*GIVEN INFORMATION*.
_ _ _ _ _ _ _

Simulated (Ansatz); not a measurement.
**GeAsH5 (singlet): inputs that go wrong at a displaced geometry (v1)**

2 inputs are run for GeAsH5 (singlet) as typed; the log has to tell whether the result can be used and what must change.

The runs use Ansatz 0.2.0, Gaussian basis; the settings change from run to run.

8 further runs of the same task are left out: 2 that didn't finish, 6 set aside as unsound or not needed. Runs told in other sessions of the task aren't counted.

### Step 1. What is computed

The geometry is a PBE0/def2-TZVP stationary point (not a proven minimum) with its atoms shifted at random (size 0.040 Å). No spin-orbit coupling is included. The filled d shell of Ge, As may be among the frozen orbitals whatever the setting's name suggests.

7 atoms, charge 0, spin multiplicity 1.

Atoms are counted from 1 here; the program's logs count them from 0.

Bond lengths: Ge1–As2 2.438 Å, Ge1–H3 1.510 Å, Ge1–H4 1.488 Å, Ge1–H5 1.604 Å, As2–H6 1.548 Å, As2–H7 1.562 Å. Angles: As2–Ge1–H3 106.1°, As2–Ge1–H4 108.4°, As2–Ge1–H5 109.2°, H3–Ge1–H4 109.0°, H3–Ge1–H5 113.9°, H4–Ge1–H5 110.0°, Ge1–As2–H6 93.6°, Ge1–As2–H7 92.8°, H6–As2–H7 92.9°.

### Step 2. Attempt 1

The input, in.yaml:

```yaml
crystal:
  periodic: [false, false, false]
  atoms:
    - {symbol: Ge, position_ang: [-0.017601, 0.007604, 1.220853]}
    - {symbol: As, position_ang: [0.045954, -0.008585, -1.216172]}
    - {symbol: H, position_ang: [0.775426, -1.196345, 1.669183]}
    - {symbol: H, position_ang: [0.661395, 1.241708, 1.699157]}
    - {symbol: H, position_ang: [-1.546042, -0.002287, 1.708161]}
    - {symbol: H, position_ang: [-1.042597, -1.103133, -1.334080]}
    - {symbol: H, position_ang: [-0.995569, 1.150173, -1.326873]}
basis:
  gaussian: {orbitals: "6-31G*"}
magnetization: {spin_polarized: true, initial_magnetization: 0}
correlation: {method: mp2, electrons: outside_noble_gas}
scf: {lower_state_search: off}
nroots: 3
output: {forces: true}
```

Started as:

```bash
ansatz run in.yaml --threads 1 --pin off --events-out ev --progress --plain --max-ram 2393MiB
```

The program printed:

_ _ _ _ _ _ _

*ASSIGNED TASK*.
When you retype the data above, start at its first line, stop after the line containing "### Step 1. What is computed", and leave out everything else.

*EXPECTED ANSWER*.
Simulated (Ansatz); not a measurement.
**GeAsH5 (singlet): inputs that go wrong at a displaced geometry (v1)**

2 inputs are run for GeAsH5 (singlet) as typed; the log has to tell whether the result can be used and what must change.

The runs use Ansatz 0.2.0, Gaussian basis; the settings change from run to run.

8 further runs of the same task are left out: 2 that didn't finish, 6 set aside as unsound or not needed. Runs told in other sessions of the task aren't counted.

### Step 1. What is computed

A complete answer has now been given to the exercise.